— LISTED RECORDS —
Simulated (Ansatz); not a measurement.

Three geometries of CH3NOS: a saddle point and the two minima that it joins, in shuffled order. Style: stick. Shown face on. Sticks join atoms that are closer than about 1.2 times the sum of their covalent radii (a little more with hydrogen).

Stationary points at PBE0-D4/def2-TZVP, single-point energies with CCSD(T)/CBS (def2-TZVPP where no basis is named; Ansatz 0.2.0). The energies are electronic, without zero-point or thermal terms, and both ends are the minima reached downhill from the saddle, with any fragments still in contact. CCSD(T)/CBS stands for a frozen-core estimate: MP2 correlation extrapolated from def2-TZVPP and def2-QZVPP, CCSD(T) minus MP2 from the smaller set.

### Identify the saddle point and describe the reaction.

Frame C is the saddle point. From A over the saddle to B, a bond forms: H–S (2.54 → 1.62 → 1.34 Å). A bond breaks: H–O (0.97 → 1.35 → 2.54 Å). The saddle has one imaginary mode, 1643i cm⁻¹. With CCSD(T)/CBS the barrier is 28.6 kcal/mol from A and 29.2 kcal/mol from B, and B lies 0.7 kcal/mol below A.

— BRIEF —
Your answer must consist solely of the lines from the top of the entries above through the line containing "### Identify the", copied exactly, both ends included.

— EXPECTED ANSWER —
Simulated (Ansatz); not a measurement.

Three geometries of CH3NOS: a saddle point and the two minima that it joins, in shuffled order. Style: stick. Shown face on. Sticks join atoms that are closer than about 1.2 times the sum of their covalent radii (a little more with hydrogen).

Stationary points at PBE0-D4/def2-TZVP, single-point energies with CCSD(T)/CBS (def2-TZVPP where no basis is named; Ansatz 0.2.0). The energies are electronic, without zero-point or thermal terms, and both ends are the minima reached downhill from the saddle, with any fragments still in contact. CCSD(T)/CBS stands for a frozen-core estimate: MP2 correlation extrapolated from def2-TZVPP and def2-QZVPP, CCSD(T) minus MP2 from the smaller set.

### Identify the saddle point and describe the reaction.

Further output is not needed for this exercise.